◆ BRIEF ◆
Every line of the material is to be repeated exactly as it stands.

◆ RECORDED DATA ◆
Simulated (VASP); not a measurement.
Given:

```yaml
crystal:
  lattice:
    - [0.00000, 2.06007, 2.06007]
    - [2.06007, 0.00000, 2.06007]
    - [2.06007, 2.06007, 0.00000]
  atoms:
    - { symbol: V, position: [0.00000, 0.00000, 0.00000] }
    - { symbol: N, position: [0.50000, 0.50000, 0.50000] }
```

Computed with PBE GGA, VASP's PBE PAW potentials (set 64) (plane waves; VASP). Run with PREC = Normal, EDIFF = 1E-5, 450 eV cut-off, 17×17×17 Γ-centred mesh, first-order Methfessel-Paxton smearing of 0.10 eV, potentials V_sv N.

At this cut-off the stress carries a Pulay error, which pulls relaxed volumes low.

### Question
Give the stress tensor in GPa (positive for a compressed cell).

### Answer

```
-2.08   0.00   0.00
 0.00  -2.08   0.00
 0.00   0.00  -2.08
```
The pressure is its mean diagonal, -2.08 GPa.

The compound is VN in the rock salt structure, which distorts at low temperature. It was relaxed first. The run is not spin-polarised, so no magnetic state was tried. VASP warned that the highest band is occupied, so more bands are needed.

◆ ANSWER AREA ◆
Simulated (VASP); not a measurement.
Given:

```yaml
crystal:
  lattice:
    - [0.00000, 2.06007, 2.06007]
    - [2.06007, 0.00000, 2.06007]
    - [2.06007, 2.06007, 0.00000]
  atoms:
    - { symbol: V, position: [0.00000, 0.00000, 0.00000] }
    - { symbol: N, position: [0.50000, 0.50000, 0.50000] }
```

Computed with PBE GGA, VASP's PBE PAW potentials (set 64) (plane waves; VASP). Run with PREC = Normal, EDIFF = 1E-5, 450 eV cut-off, 17×17×17 Γ-centred mesh, first-order Methfessel-Paxton smearing of 0.10 eV, potentials V_sv N.

At this cut-off the stress carries a Pulay error, which pulls relaxed volumes low.

### Question
Give the stress tensor in GPa (positive for a compressed cell).

### Answer

```
-2.08   0.00   0.00
 0.00  -2.08   0.00
 0.00   0.00  -2.08
```
The pressure is its mean diagonal, -2.08 GPa.

The compound is VN in the rock salt structure, which distorts at low temperature. It was relaxed first. The run is not spin-polarised, so no magnetic state was tried. VASP warned that the highest band is occupied, so more bands are needed.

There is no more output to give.